Material provided.
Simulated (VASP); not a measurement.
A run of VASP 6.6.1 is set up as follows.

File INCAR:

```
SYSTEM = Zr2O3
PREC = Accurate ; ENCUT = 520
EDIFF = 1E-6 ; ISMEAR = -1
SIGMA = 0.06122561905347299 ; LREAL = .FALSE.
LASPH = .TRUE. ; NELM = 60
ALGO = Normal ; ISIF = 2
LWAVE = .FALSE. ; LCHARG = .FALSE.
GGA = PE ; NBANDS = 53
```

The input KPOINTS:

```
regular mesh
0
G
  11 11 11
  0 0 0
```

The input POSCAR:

Work request. Everything in the listing above needs to be copied exactly.

Exercise output.
Simulated (VASP); not a measurement.
A run of VASP 6.6.1 is set up as follows.

File INCAR:

```
SYSTEM = Zr2O3
PREC = Accurate ; ENCUT = 520
EDIFF = 1E-6 ; ISMEAR = -1
SIGMA = 0.06122561905347299 ; LREAL = .FALSE.
LASPH = .TRUE. ; NELM = 60
ALGO = Normal ; ISIF = 2
LWAVE = .FALSE. ; LCHARG = .FALSE.
GGA = PE ; NBANDS = 53
```

The input KPOINTS:

```
regular mesh
0
G
  11 11 11
  0 0 0
```

The input POSCAR:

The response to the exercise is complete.